--- Provided material ---
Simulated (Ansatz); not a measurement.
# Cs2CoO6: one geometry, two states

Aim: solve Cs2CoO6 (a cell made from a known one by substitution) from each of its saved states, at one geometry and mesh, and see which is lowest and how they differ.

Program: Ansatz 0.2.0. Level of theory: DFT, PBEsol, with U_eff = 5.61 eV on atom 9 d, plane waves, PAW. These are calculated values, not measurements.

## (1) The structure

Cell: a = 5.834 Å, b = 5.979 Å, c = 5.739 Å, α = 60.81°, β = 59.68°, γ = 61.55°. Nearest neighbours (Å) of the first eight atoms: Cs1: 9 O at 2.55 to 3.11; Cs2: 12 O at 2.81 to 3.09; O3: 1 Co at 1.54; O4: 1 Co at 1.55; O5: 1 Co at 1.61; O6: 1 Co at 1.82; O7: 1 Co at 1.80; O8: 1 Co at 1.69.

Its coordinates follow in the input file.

--- Task item ---
Could you retype all of the entries, leaving every character unchanged?

--- Task output ---
Simulated (Ansatz); not a measurement.
# Cs2CoO6: one geometry, two states

Aim: solve Cs2CoO6 (a cell made from a known one by substitution) from each of its saved states, at one geometry and mesh, and see which is lowest and how they differ.

Program: Ansatz 0.2.0. Level of theory: DFT, PBEsol, with U_eff = 5.61 eV on atom 9 d, plane waves, PAW. These are calculated values, not measurements.

## (1) The structure

Cell: a = 5.834 Å, b = 5.979 Å, c = 5.739 Å, α = 60.81°, β = 59.68°, γ = 61.55°. Nearest neighbours (Å) of the first eight atoms: Cs1: 9 O at 2.55 to 3.11; Cs2: 12 O at 2.81 to 3.09; O3: 1 Co at 1.54; O4: 1 Co at 1.55; O5: 1 Co at 1.61; O6: 1 Co at 1.82; O7: 1 Co at 1.80; O8: 1 Co at 1.69.

Its coordinates follow in the input file.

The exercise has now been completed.